REQUIRED ACTION: Repeat, exactly as written, the lines of the records below from the first through the line with "The r²SCAN relaxation", but none past it.

——————————
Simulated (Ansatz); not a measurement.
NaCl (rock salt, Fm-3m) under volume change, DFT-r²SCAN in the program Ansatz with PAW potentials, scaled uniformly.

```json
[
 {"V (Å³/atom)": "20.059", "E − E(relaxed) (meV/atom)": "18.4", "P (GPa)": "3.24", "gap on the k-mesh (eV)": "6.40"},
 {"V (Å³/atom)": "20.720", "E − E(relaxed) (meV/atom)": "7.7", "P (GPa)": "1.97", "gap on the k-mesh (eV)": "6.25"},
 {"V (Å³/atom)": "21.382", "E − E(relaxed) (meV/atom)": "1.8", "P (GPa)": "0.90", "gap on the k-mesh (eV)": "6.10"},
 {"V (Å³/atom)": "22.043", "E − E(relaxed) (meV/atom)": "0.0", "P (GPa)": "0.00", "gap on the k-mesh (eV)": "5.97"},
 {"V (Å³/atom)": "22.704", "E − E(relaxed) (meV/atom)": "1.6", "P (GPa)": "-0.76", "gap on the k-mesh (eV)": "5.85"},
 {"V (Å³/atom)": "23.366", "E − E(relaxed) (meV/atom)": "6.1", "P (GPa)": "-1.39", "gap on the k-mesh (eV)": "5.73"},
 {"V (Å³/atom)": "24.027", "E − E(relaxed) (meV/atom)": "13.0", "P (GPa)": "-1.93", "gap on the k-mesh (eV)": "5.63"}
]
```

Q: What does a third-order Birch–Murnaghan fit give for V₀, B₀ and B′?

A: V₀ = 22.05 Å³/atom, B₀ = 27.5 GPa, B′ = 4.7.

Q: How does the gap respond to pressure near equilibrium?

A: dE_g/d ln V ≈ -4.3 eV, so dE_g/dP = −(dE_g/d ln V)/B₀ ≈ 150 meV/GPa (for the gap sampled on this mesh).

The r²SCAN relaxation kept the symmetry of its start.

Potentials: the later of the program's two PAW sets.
——————————

EXERCISE SOLUTION:
Simulated (Ansatz); not a measurement.
NaCl (rock salt, Fm-3m) under volume change, DFT-r²SCAN in the program Ansatz with PAW potentials, scaled uniformly.

```json
[
 {"V (Å³/atom)": "20.059", "E − E(relaxed) (meV/atom)": "18.4", "P (GPa)": "3.24", "gap on the k-mesh (eV)": "6.40"},
 {"V (Å³/atom)": "20.720", "E − E(relaxed) (meV/atom)": "7.7", "P (GPa)": "1.97", "gap on the k-mesh (eV)": "6.25"},
 {"V (Å³/atom)": "21.382", "E − E(relaxed) (meV/atom)": "1.8", "P (GPa)": "0.90", "gap on the k-mesh (eV)": "6.10"},
 {"V (Å³/atom)": "22.043", "E − E(relaxed) (meV/atom)": "0.0", "P (GPa)": "0.00", "gap on the k-mesh (eV)": "5.97"},
 {"V (Å³/atom)": "22.704", "E − E(relaxed) (meV/atom)": "1.6", "P (GPa)": "-0.76", "gap on the k-mesh (eV)": "5.85"},
 {"V (Å³/atom)": "23.366", "E − E(relaxed) (meV/atom)": "6.1", "P (GPa)": "-1.39", "gap on the k-mesh (eV)": "5.73"},
 {"V (Å³/atom)": "24.027", "E − E(relaxed) (meV/atom)": "13.0", "P (GPa)": "-1.93", "gap on the k-mesh (eV)": "5.63"}
]
```

Q: What does a third-order Birch–Murnaghan fit give for V₀, B₀ and B′?

A: V₀ = 22.05 Å³/atom, B₀ = 27.5 GPa, B′ = 4.7.

Q: How does the gap respond to pressure near equilibrium?

A: dE_g/d ln V ≈ -4.3 eV, so dE_g/dP = −(dE_g/d ln V)/B₀ ≈ 150 meV/GPa (for the gap sampled on this mesh).

The r²SCAN relaxation kept the symmetry of its start.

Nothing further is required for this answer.